▶ [Action item] Quote every line from the top of the listing down to and including the line that contains "- start 1: Li".

· · · · ·
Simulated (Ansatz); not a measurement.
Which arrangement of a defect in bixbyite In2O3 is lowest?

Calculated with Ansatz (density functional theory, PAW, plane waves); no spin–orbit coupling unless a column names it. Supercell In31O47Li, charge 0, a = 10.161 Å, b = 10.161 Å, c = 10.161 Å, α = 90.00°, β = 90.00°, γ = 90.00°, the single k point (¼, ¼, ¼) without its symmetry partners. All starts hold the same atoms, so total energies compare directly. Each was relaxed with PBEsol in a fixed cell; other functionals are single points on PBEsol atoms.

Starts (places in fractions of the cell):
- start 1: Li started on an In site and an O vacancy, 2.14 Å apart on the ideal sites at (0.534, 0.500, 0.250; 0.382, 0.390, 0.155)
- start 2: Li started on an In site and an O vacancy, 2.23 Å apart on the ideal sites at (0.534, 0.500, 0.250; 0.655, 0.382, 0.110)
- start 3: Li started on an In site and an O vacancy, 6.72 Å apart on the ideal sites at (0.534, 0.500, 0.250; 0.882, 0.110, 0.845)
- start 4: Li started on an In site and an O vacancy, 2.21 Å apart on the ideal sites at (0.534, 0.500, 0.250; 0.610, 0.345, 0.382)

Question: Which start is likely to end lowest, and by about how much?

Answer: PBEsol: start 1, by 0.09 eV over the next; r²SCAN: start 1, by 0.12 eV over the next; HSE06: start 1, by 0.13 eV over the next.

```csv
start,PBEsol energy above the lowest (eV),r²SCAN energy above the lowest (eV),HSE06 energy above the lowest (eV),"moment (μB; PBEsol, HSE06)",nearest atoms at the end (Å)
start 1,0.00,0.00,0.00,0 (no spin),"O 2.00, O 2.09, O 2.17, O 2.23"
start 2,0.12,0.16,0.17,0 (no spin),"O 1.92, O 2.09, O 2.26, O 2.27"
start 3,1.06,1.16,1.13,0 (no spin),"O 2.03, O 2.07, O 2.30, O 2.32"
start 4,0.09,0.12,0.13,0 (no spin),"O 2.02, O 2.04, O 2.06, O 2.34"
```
· · · · ·

▶ [Task output]
Simulated (Ansatz); not a measurement.
Which arrangement of a defect in bixbyite In2O3 is lowest?

Calculated with Ansatz (density functional theory, PAW, plane waves); no spin–orbit coupling unless a column names it. Supercell In31O47Li, charge 0, a = 10.161 Å, b = 10.161 Å, c = 10.161 Å, α = 90.00°, β = 90.00°, γ = 90.00°, the single k point (¼, ¼, ¼) without its symmetry partners. All starts hold the same atoms, so total energies compare directly. Each was relaxed with PBEsol in a fixed cell; other functionals are single points on PBEsol atoms.

Starts (places in fractions of the cell):
- start 1: Li started on an In site and an O vacancy, 2.14 Å apart on the ideal sites at (0.534, 0.500, 0.250; 0.382, 0.390, 0.155)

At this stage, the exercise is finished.